• _Work request_
Return each entry precisely as it appears below.

Records provided: Begin

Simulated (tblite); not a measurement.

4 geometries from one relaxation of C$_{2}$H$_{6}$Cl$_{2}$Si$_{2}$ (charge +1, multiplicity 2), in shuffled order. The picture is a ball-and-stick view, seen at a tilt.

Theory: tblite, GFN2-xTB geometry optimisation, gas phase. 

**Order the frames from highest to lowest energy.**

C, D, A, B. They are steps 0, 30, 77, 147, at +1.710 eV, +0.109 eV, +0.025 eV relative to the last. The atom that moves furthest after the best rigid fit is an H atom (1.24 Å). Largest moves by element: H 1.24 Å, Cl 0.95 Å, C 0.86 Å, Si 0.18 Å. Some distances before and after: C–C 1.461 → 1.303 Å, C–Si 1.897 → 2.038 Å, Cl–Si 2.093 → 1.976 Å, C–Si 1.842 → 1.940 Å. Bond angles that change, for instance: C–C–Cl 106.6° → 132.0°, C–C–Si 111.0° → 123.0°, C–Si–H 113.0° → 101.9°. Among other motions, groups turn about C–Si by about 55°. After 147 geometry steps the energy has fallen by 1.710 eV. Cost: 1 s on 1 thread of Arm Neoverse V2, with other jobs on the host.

Records provided: End

• _Written solution_
Simulated (tblite); not a measurement.

4 geometries from one relaxation of C$_{2}$H$_{6}$Cl$_{2}$Si$_{2}$ (charge +1, multiplicity 2), in shuffled order. The picture is a ball-and-stick view, seen at a tilt.

Theory: tblite, GFN2-xTB geometry optimisation, gas phase. 

**Order the frames from highest to lowest energy.**

C, D, A, B. They are steps 0, 30, 77, 147, at +1.710 eV, +0.109 eV, +0.025 eV relative to the last. The atom that moves furthest after the best rigid fit is an H atom (1.24 Å). Largest moves by element: H 1.24 Å, Cl 0.95 Å, C 0.86 Å, Si 0.18 Å. Some distances before and after: C–C 1.461 → 1.303 Å, C–Si 1.897 → 2.038 Å, Cl–Si 2.093 → 1.976 Å, C–Si 1.842 → 1.940 Å. Bond angles that change, for instance: C–C–Cl 106.6° → 132.0°, C–C–Si 111.0° → 123.0°, C–Si–H 113.0° → 101.9°. Among other motions, groups turn about C–Si by about 55°. After 147 geometry steps the energy has fallen by 1.710 eV. Cost: 1 s on 1 thread of Arm Neoverse V2, with other jobs on the host.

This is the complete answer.